[Start of Attachment]
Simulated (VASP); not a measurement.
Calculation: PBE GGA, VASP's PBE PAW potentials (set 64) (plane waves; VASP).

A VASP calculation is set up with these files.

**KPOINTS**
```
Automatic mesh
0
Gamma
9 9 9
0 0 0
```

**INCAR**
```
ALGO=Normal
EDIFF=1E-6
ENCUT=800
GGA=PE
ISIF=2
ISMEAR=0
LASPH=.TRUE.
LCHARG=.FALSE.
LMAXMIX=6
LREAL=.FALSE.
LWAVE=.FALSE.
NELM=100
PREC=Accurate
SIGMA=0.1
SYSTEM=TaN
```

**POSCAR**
[End of Attachment]

#### REQUIRED ACTION
Repeat every line of the material exactly as given.

#### WORKED SOLUTION
Simulated (VASP); not a measurement.
Calculation: PBE GGA, VASP's PBE PAW potentials (set 64) (plane waves; VASP).

A VASP calculation is set up with these files.

**KPOINTS**
```
Automatic mesh
0
Gamma
9 9 9
0 0 0
```

**INCAR**
```
ALGO=Normal
EDIFF=1E-6
ENCUT=800
GGA=PE
ISIF=2
ISMEAR=0
LASPH=.TRUE.
LCHARG=.FALSE.
LMAXMIX=6
LREAL=.FALSE.
LWAVE=.FALSE.
NELM=100
PREC=Accurate
SIGMA=0.1
SYSTEM=TaN
```

**POSCAR**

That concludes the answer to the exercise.